- EXERCISE -
Starting at the line containing "# AgHo, a composed" and ending at the line containing "Program: Ansatz 0.2.0", print every line of the material below exactly, both ends included, and stop there.

- SOURCE DATA -
⟨

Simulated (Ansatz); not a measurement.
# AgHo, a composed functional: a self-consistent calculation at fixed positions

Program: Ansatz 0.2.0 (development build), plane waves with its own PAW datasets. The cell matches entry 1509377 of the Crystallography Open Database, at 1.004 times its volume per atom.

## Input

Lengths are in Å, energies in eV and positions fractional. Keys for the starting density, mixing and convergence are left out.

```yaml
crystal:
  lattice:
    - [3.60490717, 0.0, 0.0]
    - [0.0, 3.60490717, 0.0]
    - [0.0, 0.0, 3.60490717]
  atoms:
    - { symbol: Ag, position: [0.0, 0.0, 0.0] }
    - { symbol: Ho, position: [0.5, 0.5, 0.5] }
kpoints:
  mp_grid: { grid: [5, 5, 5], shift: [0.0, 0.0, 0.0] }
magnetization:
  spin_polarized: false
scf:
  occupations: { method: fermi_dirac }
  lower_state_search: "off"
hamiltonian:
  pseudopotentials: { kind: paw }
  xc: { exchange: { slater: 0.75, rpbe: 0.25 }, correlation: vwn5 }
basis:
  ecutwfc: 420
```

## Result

⟩

- EXPECTED ANSWER -
# AgHo, a composed functional: a self-consistent calculation at fixed positions

Program: Ansatz 0.2.0 (development build), plane waves with its own PAW datasets. The cell matches entry 1509377 of the Crystallography Open Database, at 1.004 times its volume per atom.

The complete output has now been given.